## ACTION ITEM
Starting at the line that contains "Potentials or basis: VASP" and ending at the line that contains "without spin polarisation).", the lines below are to be given again exactly, with nothing added.

## AVAILABLE DATA
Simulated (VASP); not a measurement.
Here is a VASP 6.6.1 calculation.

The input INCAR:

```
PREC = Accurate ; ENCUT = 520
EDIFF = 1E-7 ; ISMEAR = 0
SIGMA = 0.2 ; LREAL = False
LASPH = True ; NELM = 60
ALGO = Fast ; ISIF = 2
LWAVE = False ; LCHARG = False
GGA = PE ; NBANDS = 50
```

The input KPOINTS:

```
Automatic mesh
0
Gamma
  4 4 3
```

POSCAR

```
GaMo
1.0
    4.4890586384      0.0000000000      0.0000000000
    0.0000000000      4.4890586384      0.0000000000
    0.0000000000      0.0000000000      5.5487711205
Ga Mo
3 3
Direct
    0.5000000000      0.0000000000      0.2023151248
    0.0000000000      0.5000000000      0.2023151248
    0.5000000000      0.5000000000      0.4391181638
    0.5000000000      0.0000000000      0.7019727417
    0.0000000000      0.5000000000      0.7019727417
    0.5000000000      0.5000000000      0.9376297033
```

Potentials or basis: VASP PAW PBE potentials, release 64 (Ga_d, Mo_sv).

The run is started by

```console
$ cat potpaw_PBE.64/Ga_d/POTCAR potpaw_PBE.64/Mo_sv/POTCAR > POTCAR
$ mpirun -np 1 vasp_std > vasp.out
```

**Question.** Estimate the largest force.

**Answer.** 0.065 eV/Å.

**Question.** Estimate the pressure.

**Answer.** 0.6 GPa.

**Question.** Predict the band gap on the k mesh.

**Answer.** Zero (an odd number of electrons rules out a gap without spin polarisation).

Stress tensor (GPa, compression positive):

## EXPECTED ANSWER
Potentials or basis: VASP PAW PBE potentials, release 64 (Ga_d, Mo_sv).

The run is started by

```console
$ cat potpaw_PBE.64/Ga_d/POTCAR potpaw_PBE.64/Mo_sv/POTCAR > POTCAR
$ mpirun -np 1 vasp_std > vasp.out
```

**Question.** Estimate the largest force.

**Answer.** 0.065 eV/Å.

**Question.** Estimate the pressure.

**Answer.** 0.6 GPa.

**Question.** Predict the band gap on the k mesh.

**Answer.** Zero (an odd number of electrons rules out a gap without spin polarisation).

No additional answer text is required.